ACTION ITEM:
Beneath this line are the data; copy exactly the part of them that opens with the line containing "Computed with Elk" and closes with the line containing "Elk adds spin–orbit", and only that part.

^^^^^^^^^^^^^^^^
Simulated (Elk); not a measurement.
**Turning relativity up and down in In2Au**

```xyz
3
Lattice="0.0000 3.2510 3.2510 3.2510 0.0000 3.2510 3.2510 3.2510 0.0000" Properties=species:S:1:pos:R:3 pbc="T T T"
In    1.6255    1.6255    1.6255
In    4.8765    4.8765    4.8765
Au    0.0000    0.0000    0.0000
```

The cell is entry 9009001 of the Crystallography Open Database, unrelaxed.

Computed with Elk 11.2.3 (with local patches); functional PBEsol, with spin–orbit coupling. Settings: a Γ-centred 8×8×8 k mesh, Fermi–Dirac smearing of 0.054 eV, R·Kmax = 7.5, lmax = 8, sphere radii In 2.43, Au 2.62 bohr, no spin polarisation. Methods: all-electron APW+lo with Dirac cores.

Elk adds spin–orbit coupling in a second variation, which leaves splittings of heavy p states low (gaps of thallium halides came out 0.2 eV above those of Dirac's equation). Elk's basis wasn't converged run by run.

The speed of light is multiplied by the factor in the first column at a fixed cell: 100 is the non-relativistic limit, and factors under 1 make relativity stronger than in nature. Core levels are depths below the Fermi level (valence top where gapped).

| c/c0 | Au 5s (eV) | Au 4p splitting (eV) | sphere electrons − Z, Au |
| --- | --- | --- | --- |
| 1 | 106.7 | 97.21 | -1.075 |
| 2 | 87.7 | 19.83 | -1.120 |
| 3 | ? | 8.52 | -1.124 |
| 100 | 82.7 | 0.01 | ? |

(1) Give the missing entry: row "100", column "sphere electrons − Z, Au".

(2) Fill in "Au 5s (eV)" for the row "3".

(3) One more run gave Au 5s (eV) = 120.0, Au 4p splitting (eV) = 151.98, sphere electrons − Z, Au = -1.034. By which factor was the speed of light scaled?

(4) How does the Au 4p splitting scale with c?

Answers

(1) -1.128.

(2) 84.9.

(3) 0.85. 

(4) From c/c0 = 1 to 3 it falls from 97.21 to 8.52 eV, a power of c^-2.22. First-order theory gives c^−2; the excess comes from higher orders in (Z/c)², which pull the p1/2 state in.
^^^^^^^^^^^^^^^^

WRITTEN SOLUTION:
Computed with Elk 11.2.3 (with local patches); functional PBEsol, with spin–orbit coupling. Settings: a Γ-centred 8×8×8 k mesh, Fermi–Dirac smearing of 0.054 eV, R·Kmax = 7.5, lmax = 8, sphere radii In 2.43, Au 2.62 bohr, no spin polarisation. Methods: all-electron APW+lo with Dirac cores.

Elk adds spin–orbit coupling in a second variation, which leaves splittings of heavy p states low (gaps of thallium halides came out 0.2 eV above those of Dirac's equation). Elk's basis wasn't converged run by run.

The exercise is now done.